══ Material provided

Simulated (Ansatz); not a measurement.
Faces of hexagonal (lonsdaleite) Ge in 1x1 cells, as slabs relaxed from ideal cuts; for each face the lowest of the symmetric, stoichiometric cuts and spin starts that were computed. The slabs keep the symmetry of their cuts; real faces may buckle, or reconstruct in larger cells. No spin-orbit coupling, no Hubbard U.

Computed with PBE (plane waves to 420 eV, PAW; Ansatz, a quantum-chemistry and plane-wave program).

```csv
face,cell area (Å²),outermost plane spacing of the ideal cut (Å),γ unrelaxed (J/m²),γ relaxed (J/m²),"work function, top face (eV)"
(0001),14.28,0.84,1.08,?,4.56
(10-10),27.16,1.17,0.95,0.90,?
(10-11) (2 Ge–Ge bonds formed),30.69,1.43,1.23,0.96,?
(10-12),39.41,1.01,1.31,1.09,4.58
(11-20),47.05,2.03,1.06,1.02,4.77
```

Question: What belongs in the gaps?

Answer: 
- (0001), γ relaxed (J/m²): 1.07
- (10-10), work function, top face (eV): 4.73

════

▶ [Requirement] From the records above, repeat exactly the lines from the one with "Computed with PBE" through the one with "- (0001), γ relaxed (J/m²): 1.07", both included.

▶ [Answer space]
Computed with PBE (plane waves to 420 eV, PAW; Ansatz, a quantum-chemistry and plane-wave program).

```csv
face,cell area (Å²),outermost plane spacing of the ideal cut (Å),γ unrelaxed (J/m²),γ relaxed (J/m²),"work function, top face (eV)"
(0001),14.28,0.84,1.08,?,4.56
(10-10),27.16,1.17,0.95,0.90,?
(10-11) (2 Ge–Ge bonds formed),30.69,1.43,1.23,0.96,?
(10-12),39.41,1.01,1.31,1.09,4.58
(11-20),47.05,2.03,1.06,1.02,4.77
```

Question: What belongs in the gaps?

Answer: 
- (0001), γ relaxed (J/m²): 1.07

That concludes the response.